_INFORMATION GIVEN_:
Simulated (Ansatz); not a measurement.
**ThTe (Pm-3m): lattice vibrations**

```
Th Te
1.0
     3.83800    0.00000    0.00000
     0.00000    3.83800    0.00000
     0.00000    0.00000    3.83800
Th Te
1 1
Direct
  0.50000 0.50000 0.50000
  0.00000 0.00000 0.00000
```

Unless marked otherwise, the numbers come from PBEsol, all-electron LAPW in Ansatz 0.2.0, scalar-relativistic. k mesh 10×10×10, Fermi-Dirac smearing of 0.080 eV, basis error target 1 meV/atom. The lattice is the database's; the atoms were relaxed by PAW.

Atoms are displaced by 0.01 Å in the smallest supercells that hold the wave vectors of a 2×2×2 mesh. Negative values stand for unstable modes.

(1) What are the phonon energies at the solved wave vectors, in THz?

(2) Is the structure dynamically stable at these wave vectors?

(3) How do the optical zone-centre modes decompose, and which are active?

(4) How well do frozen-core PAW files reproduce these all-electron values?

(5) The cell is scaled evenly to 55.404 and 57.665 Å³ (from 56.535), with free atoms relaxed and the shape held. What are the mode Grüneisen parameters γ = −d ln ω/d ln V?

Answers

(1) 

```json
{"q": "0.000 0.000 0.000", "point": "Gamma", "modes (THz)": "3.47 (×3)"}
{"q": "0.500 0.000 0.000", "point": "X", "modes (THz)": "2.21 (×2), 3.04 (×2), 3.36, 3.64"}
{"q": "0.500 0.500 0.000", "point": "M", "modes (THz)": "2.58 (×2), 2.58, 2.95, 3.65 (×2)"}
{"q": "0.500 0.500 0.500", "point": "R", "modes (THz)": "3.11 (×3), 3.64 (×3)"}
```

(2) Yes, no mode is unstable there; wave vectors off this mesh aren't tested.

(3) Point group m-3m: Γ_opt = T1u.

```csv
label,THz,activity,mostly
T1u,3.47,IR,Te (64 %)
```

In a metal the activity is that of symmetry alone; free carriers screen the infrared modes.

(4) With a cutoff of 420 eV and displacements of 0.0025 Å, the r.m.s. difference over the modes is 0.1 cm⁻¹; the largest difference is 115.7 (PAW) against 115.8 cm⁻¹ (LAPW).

_WORK INSTRUCTION_:
Look above for the line that contains "Unless marked otherwise, the". Starting there, transcribe every line exactly until you have copied the line that contains "Atoms are displaced".

_RESULT_:
Unless marked otherwise, the numbers come from PBEsol, all-electron LAPW in Ansatz 0.2.0, scalar-relativistic. k mesh 10×10×10, Fermi-Dirac smearing of 0.080 eV, basis error target 1 meV/atom. The lattice is the database's; the atoms were relaxed by PAW.

Atoms are displaced by 0.01 Å in the smallest supercells that hold the wave vectors of a 2×2×2 mesh. Negative values stand for unstable modes.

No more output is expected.